--------------------------------------------------

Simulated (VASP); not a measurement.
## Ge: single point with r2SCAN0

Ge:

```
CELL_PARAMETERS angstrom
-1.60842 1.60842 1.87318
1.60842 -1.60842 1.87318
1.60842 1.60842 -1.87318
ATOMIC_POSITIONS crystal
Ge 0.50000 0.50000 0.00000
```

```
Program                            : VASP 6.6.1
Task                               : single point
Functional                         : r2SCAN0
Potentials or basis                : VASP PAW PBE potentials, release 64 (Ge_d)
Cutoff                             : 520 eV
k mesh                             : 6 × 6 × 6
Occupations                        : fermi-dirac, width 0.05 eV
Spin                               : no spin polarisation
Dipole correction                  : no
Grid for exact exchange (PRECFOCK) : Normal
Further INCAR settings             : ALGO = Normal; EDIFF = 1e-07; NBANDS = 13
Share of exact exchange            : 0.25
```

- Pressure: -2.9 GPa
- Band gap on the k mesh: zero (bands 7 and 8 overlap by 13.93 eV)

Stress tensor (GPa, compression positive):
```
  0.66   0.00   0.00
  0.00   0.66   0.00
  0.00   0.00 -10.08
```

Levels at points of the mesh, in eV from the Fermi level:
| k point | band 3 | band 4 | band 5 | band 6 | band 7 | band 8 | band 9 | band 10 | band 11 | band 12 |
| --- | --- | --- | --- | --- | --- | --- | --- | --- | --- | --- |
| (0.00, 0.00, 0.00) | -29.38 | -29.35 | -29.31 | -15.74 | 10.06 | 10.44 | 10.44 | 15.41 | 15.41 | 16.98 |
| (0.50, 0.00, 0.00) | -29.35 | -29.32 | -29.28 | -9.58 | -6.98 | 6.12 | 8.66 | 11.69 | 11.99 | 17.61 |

--------------------------------------------------

Assigned task |
The entire set of entries, and nothing else, should be set down exactly.

Reply |
Simulated (VASP); not a measurement.
## Ge: single point with r2SCAN0

Ge:

```
CELL_PARAMETERS angstrom
-1.60842 1.60842 1.87318
1.60842 -1.60842 1.87318
1.60842 1.60842 -1.87318
ATOMIC_POSITIONS crystal
Ge 0.50000 0.50000 0.00000
```

```
Program                            : VASP 6.6.1
Task                               : single point
Functional                         : r2SCAN0
Potentials or basis                : VASP PAW PBE potentials, release 64 (Ge_d)
Cutoff                             : 520 eV
k mesh                             : 6 × 6 × 6
Occupations                        : fermi-dirac, width 0.05 eV
Spin                               : no spin polarisation
Dipole correction                  : no
Grid for exact exchange (PRECFOCK) : Normal
Further INCAR settings             : ALGO = Normal; EDIFF = 1e-07; NBANDS = 13
Share of exact exchange            : 0.25
```

- Pressure: -2.9 GPa
- Band gap on the k mesh: zero (bands 7 and 8 overlap by 13.93 eV)

Stress tensor (GPa, compression positive):
```
  0.66   0.00   0.00
  0.00   0.66   0.00
  0.00   0.00 -10.08
```

Levels at points of the mesh, in eV from the Fermi level:
| k point | band 3 | band 4 | band 5 | band 6 | band 7 | band 8 | band 9 | band 10 | band 11 | band 12 |
| --- | --- | --- | --- | --- | --- | --- | --- | --- | --- | --- |
| (0.00, 0.00, 0.00) | -29.38 | -29.35 | -29.31 | -15.74 | 10.06 | 10.44 | 10.44 | 15.41 | 15.41 | 16.98 |
| (0.50, 0.00, 0.00) | -29.35 | -29.32 | -29.28 | -9.58 | -6.98 | 6.12 | 8.66 | 11.69 | 11.99 | 17.61 |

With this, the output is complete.